## Work instruction
Type again, exactly, the lines below from the start through the line that includes "Runs on MgH8Cl2O4.".

==== Data to examine ====
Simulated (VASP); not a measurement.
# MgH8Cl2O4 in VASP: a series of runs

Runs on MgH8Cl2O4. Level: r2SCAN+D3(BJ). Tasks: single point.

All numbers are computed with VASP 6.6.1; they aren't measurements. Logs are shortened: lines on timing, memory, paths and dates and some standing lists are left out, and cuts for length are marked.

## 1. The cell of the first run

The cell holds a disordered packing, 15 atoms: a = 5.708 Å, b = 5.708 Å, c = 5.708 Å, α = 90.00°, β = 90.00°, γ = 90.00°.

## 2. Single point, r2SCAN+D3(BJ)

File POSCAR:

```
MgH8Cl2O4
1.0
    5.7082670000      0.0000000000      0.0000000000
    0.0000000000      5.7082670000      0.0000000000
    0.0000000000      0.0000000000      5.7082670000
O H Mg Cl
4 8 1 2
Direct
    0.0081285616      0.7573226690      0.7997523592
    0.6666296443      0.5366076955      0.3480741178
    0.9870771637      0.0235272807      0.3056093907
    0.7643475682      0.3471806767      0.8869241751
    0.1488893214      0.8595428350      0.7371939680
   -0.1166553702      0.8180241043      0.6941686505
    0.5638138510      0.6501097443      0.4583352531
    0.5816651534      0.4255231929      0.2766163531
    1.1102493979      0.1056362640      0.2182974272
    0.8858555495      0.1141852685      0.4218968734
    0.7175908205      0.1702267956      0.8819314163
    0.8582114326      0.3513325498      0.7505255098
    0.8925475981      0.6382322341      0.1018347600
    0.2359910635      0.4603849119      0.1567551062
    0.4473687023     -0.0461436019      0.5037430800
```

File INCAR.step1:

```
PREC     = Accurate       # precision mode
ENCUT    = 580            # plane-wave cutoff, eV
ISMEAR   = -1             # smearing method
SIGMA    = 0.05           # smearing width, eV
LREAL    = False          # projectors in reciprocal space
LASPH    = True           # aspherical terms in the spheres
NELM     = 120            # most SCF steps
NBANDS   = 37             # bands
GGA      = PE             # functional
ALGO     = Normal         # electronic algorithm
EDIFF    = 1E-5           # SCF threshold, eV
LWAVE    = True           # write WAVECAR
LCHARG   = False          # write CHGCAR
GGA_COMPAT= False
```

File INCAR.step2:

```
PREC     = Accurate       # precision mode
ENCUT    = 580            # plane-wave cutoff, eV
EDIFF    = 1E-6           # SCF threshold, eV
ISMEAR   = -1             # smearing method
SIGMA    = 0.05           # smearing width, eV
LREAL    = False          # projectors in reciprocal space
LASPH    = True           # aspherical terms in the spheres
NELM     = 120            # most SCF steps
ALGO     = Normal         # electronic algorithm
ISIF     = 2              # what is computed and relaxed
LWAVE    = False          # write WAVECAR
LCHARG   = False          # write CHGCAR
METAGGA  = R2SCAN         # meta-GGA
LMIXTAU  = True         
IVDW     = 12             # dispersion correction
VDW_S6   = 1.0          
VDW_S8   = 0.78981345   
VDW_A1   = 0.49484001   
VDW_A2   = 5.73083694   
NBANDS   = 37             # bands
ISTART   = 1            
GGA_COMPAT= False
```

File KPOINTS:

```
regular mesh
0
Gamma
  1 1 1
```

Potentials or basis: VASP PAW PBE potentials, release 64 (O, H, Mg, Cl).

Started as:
====

## Expected answer
Simulated (VASP); not a measurement.
# MgH8Cl2O4 in VASP: a series of runs

Runs on MgH8Cl2O4. Level: r2SCAN+D3(BJ). Tasks: single point.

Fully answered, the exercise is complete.